------------------------------------------------

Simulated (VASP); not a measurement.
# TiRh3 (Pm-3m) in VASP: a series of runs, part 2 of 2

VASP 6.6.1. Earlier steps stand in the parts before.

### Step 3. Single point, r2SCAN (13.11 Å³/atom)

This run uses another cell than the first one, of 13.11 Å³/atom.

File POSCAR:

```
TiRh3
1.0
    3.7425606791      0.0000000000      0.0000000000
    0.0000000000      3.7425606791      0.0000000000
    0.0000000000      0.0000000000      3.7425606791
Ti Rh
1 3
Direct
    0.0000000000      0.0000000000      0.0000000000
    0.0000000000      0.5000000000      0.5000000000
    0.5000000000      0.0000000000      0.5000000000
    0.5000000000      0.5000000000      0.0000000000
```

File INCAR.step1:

------------------------------------------------

Work task: Take each line of the listing above and set it down again exactly.

Written response:
Simulated (VASP); not a measurement.
# TiRh3 (Pm-3m) in VASP: a series of runs, part 2 of 2

VASP 6.6.1. Earlier steps stand in the parts before.

### Step 3. Single point, r2SCAN (13.11 Å³/atom)

This run uses another cell than the first one, of 13.11 Å³/atom.

File POSCAR:

```
TiRh3
1.0
    3.7425606791      0.0000000000      0.0000000000
    0.0000000000      3.7425606791      0.0000000000
    0.0000000000      0.0000000000      3.7425606791
Ti Rh
1 3
Direct
    0.0000000000      0.0000000000      0.0000000000
    0.0000000000      0.5000000000      0.5000000000
    0.5000000000      0.0000000000      0.5000000000
    0.5000000000      0.5000000000      0.0000000000
```

File INCAR.step1:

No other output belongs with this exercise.